RECORDS SUPPLIED ::
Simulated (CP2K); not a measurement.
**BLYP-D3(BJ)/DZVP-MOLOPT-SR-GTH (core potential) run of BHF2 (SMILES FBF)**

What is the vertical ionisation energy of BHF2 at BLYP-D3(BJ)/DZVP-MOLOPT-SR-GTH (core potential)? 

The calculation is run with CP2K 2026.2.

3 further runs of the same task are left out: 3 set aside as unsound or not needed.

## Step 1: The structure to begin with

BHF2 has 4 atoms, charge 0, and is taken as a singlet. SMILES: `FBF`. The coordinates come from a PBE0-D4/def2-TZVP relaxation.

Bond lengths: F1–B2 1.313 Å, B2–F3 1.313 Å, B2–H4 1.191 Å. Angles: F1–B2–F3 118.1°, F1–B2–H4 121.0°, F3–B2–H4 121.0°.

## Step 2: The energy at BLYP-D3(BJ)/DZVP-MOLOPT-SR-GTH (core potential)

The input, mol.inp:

ACTION ITEM :: Word for word, restate each record in the listing.

RESPONSE AREA ::
Simulated (CP2K); not a measurement.
**BLYP-D3(BJ)/DZVP-MOLOPT-SR-GTH (core potential) run of BHF2 (SMILES FBF)**

What is the vertical ionisation energy of BHF2 at BLYP-D3(BJ)/DZVP-MOLOPT-SR-GTH (core potential)? 

The calculation is run with CP2K 2026.2.

3 further runs of the same task are left out: 3 set aside as unsound or not needed.

## Step 1: The structure to begin with

BHF2 has 4 atoms, charge 0, and is taken as a singlet. SMILES: `FBF`. The coordinates come from a PBE0-D4/def2-TZVP relaxation.

Bond lengths: F1–B2 1.313 Å, B2–F3 1.313 Å, B2–H4 1.191 Å. Angles: F1–B2–F3 118.1°, F1–B2–H4 121.0°, F3–B2–H4 121.0°.

## Step 2: The energy at BLYP-D3(BJ)/DZVP-MOLOPT-SR-GTH (core potential)

The input, mol.inp:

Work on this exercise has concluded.